── Supplied data
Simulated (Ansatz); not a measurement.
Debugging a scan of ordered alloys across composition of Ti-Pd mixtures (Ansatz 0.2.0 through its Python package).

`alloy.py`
────

After the last line of the data, restate all the entries verbatim.

__Answer box__
Simulated (Ansatz); not a measurement.
Debugging a scan of ordered alloys across composition of Ti-Pd mixtures (Ansatz 0.2.0 through its Python package).

`alloy.py`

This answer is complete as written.